→ Work item
The entries must be retyped exactly, down to the last line.

Top of Material provided

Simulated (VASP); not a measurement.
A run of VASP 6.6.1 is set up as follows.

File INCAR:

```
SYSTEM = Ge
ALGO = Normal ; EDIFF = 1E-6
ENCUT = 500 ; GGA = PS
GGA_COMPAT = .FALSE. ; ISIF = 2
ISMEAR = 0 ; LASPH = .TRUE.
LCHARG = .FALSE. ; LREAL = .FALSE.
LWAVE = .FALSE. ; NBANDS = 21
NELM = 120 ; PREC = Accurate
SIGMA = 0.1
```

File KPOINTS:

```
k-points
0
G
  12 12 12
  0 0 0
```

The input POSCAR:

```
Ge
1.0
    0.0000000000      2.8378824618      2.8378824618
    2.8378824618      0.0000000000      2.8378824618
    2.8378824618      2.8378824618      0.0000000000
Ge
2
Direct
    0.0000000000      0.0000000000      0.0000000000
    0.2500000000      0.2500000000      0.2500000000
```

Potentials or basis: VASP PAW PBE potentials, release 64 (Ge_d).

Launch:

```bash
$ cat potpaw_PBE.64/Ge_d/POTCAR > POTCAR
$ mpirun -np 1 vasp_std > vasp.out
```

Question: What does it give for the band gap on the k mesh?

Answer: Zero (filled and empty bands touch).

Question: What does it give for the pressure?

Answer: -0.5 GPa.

Bottom of Material provided

→ Exercise response
Simulated (VASP); not a measurement.
A run of VASP 6.6.1 is set up as follows.

File INCAR:

```
SYSTEM = Ge
ALGO = Normal ; EDIFF = 1E-6
ENCUT = 500 ; GGA = PS
GGA_COMPAT = .FALSE. ; ISIF = 2
ISMEAR = 0 ; LASPH = .TRUE.
LCHARG = .FALSE. ; LREAL = .FALSE.
LWAVE = .FALSE. ; NBANDS = 21
NELM = 120 ; PREC = Accurate
SIGMA = 0.1
```

File KPOINTS:

```
k-points
0
G
  12 12 12
  0 0 0
```

The input POSCAR:

```
Ge
1.0
    0.0000000000      2.8378824618      2.8378824618
    2.8378824618      0.0000000000      2.8378824618
    2.8378824618      2.8378824618      0.0000000000
Ge
2
Direct
    0.0000000000      0.0000000000      0.0000000000
    0.2500000000      0.2500000000      0.2500000000
```

Potentials or basis: VASP PAW PBE potentials, release 64 (Ge_d).

Launch:

```bash
$ cat potpaw_PBE.64/Ge_d/POTCAR > POTCAR
$ mpirun -np 1 vasp_std > vasp.out
```

Question: What does it give for the band gap on the k mesh?

Answer: Zero (filled and empty bands touch).

Question: What does it give for the pressure?

Answer: -0.5 GPa.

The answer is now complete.